Assignment:
Beginning with the line that holds "Compare with the" in the data below, give again every line through the one that holds "The barrier lies", exactly as written.

== Segment start ==
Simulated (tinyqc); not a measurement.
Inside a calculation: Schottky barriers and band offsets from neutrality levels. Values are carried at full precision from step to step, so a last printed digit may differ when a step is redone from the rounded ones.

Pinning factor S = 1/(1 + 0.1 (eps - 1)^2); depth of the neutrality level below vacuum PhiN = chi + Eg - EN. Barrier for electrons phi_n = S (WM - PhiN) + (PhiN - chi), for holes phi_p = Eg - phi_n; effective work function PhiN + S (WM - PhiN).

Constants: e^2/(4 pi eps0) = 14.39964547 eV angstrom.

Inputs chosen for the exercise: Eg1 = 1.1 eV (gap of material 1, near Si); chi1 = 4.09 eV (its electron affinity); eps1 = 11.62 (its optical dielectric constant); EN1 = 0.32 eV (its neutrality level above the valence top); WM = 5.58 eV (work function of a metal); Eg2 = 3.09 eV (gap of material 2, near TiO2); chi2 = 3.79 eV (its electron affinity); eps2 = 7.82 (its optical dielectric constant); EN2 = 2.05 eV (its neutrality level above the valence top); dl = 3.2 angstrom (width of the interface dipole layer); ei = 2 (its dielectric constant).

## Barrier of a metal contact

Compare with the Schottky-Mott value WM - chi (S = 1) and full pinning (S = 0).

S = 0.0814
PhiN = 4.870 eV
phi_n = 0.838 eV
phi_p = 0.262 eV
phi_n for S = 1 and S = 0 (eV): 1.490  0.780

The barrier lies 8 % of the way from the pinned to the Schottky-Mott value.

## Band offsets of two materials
== Segment end ==

Response:
Compare with the Schottky-Mott value WM - chi (S = 1) and full pinning (S = 0).

S = 0.0814
PhiN = 4.870 eV
phi_n = 0.838 eV
phi_p = 0.262 eV
phi_n for S = 1 and S = 0 (eV): 1.490  0.780

The barrier lies 8 % of the way from the pinned to the Schottky-Mott value.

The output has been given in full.